*** PROVIDED MATERIAL ***

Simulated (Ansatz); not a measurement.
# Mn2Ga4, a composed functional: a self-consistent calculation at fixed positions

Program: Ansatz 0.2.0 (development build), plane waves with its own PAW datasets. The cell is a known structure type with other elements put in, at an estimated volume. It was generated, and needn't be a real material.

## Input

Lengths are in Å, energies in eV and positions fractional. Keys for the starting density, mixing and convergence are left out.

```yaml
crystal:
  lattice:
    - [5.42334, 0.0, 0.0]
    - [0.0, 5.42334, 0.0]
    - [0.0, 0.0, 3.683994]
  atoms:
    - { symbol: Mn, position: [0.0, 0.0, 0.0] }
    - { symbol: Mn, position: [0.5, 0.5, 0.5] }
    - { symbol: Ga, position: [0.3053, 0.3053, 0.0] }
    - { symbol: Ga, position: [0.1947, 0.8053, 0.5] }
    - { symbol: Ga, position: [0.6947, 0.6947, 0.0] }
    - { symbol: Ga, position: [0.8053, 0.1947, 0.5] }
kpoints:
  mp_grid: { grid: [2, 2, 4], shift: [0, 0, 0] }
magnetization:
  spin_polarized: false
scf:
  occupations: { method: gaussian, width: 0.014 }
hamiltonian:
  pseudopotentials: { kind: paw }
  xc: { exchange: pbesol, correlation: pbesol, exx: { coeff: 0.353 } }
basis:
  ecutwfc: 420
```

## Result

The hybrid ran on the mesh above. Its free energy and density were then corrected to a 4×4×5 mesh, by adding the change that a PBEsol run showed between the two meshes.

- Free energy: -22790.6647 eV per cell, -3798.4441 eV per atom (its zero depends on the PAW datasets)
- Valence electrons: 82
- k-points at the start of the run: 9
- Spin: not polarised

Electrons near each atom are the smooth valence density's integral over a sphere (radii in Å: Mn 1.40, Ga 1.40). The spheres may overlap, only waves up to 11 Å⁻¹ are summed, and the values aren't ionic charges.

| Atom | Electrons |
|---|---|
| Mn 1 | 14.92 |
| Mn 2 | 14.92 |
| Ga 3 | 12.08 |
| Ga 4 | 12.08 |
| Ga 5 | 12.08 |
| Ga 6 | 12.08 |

*** End of PROVIDED MATERIAL ***

Retype every line of the listing, word for word, from its opening line to the line that holds "# Mn2Ga4, a", and include that last line too.

◆ **ANSWER SECTION**
Simulated (Ansatz); not a measurement.
# Mn2Ga4, a composed functional: a self-consistent calculation at fixed positions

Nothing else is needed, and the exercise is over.